________________________________________

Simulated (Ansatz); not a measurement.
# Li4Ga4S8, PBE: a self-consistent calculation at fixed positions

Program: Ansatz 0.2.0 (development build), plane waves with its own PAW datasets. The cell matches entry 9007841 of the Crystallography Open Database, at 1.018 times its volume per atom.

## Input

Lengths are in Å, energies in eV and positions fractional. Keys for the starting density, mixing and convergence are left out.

________________________________________

**Assigned task:** Write out each entry again, leaving every word as it is.

**Your solution:**
Simulated (Ansatz); not a measurement.
# Li4Ga4S8, PBE: a self-consistent calculation at fixed positions

Program: Ansatz 0.2.0 (development build), plane waves with its own PAW datasets. The cell matches entry 9007841 of the Crystallography Open Database, at 1.018 times its volume per atom.

## Input

Lengths are in Å, energies in eV and positions fractional. Keys for the starting density, mixing and convergence are left out.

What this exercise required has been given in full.